# Assigned task
Every single entry below should be reproduced verbatim.

# Extracted records

⁂

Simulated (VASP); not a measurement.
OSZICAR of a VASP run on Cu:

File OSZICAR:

⁂

# Answer area
Simulated (VASP); not a measurement.
OSZICAR of a VASP run on Cu:

File OSZICAR:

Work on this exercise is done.